### Data for analysis
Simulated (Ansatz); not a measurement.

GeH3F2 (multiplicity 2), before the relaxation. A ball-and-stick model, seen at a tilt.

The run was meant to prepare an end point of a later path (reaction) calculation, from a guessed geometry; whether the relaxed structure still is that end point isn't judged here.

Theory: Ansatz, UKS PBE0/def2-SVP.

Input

### Brief
Print the records above once again, exactly as written.

### Result
Simulated (Ansatz); not a measurement.

GeH3F2 (multiplicity 2), before the relaxation. A ball-and-stick model, seen at a tilt.

The run was meant to prepare an end point of a later path (reaction) calculation, from a guessed geometry; whether the relaxed structure still is that end point isn't judged here.

Theory: Ansatz, UKS PBE0/def2-SVP.

Input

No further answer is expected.